> _ENTRIES SHOWN_
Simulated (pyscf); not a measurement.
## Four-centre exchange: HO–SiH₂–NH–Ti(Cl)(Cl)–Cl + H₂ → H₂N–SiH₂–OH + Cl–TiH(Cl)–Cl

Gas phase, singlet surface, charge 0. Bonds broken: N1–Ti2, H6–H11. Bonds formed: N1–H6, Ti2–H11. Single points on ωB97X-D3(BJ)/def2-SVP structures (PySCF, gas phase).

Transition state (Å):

> _REQUIREMENT_
Copy the material above, keeping every line exactly as it stands.

> _PROBLEM SOLUTION_
Simulated (pyscf); not a measurement.
## Four-centre exchange: HO–SiH₂–NH–Ti(Cl)(Cl)–Cl + H₂ → H₂N–SiH₂–OH + Cl–TiH(Cl)–Cl

Gas phase, singlet surface, charge 0. Bonds broken: N1–Ti2, H6–H11. Bonds formed: N1–H6, Ti2–H11. Single points on ωB97X-D3(BJ)/def2-SVP structures (PySCF, gas phase).

Transition state (Å):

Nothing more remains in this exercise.